## [Excerpted records]
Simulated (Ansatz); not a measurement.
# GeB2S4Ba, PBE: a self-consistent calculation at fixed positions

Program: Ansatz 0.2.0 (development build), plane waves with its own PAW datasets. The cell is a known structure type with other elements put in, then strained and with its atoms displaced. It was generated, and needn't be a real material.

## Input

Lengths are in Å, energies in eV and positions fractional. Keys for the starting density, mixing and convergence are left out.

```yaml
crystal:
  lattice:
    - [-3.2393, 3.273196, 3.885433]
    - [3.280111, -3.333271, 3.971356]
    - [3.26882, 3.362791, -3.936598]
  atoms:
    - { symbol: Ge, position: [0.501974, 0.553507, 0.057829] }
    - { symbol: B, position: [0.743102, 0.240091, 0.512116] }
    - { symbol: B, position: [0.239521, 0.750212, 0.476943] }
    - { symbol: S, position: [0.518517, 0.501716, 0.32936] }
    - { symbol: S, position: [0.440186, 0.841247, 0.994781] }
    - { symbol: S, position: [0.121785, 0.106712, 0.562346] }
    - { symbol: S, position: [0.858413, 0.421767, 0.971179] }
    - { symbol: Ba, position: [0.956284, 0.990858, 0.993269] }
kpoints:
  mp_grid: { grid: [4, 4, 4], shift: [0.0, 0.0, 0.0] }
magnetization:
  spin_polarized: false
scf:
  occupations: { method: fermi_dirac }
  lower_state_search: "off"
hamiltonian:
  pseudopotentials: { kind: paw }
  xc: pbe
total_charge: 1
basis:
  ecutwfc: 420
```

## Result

## [Activity]
Please retype the whole of the material above exactly.

## [Task response]
Simulated (Ansatz); not a measurement.
# GeB2S4Ba, PBE: a self-consistent calculation at fixed positions

Program: Ansatz 0.2.0 (development build), plane waves with its own PAW datasets. The cell is a known structure type with other elements put in, then strained and with its atoms displaced. It was generated, and needn't be a real material.

## Input

Lengths are in Å, energies in eV and positions fractional. Keys for the starting density, mixing and convergence are left out.

```yaml
crystal:
  lattice:
    - [-3.2393, 3.273196, 3.885433]
    - [3.280111, -3.333271, 3.971356]
    - [3.26882, 3.362791, -3.936598]
  atoms:
    - { symbol: Ge, position: [0.501974, 0.553507, 0.057829] }
    - { symbol: B, position: [0.743102, 0.240091, 0.512116] }
    - { symbol: B, position: [0.239521, 0.750212, 0.476943] }
    - { symbol: S, position: [0.518517, 0.501716, 0.32936] }
    - { symbol: S, position: [0.440186, 0.841247, 0.994781] }
    - { symbol: S, position: [0.121785, 0.106712, 0.562346] }
    - { symbol: S, position: [0.858413, 0.421767, 0.971179] }
    - { symbol: Ba, position: [0.956284, 0.990858, 0.993269] }
kpoints:
  mp_grid: { grid: [4, 4, 4], shift: [0.0, 0.0, 0.0] }
magnetization:
  spin_polarized: false
scf:
  occupations: { method: fermi_dirac }
  lower_state_search: "off"
hamiltonian:
  pseudopotentials: { kind: paw }
  xc: pbe
total_charge: 1
basis:
  ecutwfc: 420
```

## Result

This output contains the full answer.